···
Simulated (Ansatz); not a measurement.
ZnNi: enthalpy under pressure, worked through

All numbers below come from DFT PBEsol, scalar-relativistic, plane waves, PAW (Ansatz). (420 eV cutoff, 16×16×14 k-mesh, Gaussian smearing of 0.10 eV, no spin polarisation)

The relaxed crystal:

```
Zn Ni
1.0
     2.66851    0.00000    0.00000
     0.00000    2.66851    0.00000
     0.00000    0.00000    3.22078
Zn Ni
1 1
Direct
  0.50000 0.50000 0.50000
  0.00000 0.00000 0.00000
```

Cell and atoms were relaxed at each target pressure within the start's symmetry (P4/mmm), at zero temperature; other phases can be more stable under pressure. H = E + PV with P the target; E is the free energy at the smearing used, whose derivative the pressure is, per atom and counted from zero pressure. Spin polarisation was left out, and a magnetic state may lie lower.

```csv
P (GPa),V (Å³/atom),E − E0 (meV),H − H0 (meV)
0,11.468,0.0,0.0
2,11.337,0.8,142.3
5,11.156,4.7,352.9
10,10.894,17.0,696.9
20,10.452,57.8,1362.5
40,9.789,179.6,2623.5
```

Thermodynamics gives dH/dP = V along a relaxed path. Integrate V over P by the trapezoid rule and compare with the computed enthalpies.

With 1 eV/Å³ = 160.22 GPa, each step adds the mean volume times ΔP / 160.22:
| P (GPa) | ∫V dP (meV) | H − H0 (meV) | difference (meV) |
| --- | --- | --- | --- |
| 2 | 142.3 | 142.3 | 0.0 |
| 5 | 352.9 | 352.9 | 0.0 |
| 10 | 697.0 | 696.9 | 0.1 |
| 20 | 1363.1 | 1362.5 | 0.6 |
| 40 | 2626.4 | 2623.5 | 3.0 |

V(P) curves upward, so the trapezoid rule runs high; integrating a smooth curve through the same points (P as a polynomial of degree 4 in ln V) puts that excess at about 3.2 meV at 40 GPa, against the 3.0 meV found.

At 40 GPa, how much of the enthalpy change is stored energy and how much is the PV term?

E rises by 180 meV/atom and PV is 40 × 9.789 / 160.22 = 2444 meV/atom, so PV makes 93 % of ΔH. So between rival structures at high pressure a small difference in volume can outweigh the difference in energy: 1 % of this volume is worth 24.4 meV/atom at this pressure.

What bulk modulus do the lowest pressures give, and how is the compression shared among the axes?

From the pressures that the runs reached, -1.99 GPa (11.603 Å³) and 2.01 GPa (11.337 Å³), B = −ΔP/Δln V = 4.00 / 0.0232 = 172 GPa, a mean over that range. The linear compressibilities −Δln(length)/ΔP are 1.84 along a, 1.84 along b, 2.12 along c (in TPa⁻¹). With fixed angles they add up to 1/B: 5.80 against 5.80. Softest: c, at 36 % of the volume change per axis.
···

Work request | For the lines above, output exactly those from the line containing "E rises by 180" through the line containing "What bulk modulus", and skip the others.

Your solution |
E rises by 180 meV/atom and PV is 40 × 9.789 / 160.22 = 2444 meV/atom, so PV makes 93 % of ΔH. So between rival structures at high pressure a small difference in volume can outweigh the difference in energy: 1 % of this volume is worth 24.4 meV/atom at this pressure.

What bulk modulus do the lowest pressures give, and how is the compression shared among the axes?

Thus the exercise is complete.